> LISTED RECORDS:
• • • •
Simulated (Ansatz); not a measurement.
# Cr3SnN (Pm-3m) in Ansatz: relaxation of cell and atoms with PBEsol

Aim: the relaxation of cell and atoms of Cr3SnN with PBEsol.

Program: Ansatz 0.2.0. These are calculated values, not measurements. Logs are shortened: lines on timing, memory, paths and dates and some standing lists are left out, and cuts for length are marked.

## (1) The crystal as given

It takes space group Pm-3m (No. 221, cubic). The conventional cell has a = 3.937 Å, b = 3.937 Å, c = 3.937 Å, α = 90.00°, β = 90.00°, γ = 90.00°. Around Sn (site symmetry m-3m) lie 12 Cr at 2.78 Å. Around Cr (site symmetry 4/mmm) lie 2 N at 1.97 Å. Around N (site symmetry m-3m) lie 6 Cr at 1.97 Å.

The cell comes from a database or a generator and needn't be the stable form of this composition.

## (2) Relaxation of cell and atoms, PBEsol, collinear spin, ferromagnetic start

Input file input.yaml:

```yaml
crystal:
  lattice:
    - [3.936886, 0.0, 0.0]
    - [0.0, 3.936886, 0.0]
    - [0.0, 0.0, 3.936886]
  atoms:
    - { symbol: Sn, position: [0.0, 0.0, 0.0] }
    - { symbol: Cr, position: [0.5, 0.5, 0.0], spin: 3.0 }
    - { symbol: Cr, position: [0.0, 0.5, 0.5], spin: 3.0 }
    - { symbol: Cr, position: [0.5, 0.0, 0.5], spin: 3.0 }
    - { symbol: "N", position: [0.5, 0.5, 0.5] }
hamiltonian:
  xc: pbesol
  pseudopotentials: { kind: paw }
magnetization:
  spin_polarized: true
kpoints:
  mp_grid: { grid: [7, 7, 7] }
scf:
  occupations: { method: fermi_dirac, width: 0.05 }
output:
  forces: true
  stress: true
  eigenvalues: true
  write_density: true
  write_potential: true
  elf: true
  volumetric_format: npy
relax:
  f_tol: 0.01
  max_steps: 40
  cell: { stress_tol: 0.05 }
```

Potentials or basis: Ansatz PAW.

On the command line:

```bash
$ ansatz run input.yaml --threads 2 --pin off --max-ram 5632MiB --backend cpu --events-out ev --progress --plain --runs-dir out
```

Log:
• • • •

> ACTIVITY:
Reproduce the lines of the entries above from the one with "Aim: the relaxation" to the one with "It takes space", both included, exactly and without any other line.

> EXERCISE ANSWER:
Aim: the relaxation of cell and atoms of Cr3SnN with PBEsol.

Program: Ansatz 0.2.0. These are calculated values, not measurements. Logs are shortened: lines on timing, memory, paths and dates and some standing lists are left out, and cuts for length are marked.

## (1) The crystal as given

It takes space group Pm-3m (No. 221, cubic). The conventional cell has a = 3.937 Å, b = 3.937 Å, c = 3.937 Å, α = 90.00°, β = 90.00°, γ = 90.00°. Around Sn (site symmetry m-3m) lie 12 Cr at 2.78 Å. Around Cr (site symmetry 4/mmm) lie 2 N at 1.97 Å. Around N (site symmetry m-3m) lie 6 Cr at 1.97 Å.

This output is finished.